_REQUIRED ACTION_
Return every record exactly. Omit nothing.

━━━━━ SUPPLIED INFORMATION
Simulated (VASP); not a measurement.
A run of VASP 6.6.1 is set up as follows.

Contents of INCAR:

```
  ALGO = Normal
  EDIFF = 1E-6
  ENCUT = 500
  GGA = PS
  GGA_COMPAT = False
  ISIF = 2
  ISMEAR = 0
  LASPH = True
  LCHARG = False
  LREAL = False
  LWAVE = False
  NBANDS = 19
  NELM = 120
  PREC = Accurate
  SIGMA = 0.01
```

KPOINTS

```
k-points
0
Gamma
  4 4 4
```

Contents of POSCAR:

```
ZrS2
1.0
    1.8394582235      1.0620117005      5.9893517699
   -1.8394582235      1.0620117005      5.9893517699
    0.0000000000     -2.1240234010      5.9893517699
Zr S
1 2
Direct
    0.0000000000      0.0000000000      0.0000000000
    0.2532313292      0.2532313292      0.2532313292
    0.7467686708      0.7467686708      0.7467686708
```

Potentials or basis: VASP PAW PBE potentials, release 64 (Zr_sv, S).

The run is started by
━━━━━━━━━━

_RESPONSE BOX_
Simulated (VASP); not a measurement.
A run of VASP 6.6.1 is set up as follows.

Contents of INCAR:

```
  ALGO = Normal
  EDIFF = 1E-6
  ENCUT = 500
  GGA = PS
  GGA_COMPAT = False
  ISIF = 2
  ISMEAR = 0
  LASPH = True
  LCHARG = False
  LREAL = False
  LWAVE = False
  NBANDS = 19
  NELM = 120
  PREC = Accurate
  SIGMA = 0.01
```

KPOINTS

```
k-points
0
Gamma
  4 4 4
```

Contents of POSCAR:

```
ZrS2
1.0
    1.8394582235      1.0620117005      5.9893517699
   -1.8394582235      1.0620117005      5.9893517699
    0.0000000000     -2.1240234010      5.9893517699
Zr S
1 2
Direct
    0.0000000000      0.0000000000      0.0000000000
    0.2532313292      0.2532313292      0.2532313292
    0.7467686708      0.7467686708      0.7467686708
```

Potentials or basis: VASP PAW PBE potentials, release 64 (Zr_sv, S).

The run is started by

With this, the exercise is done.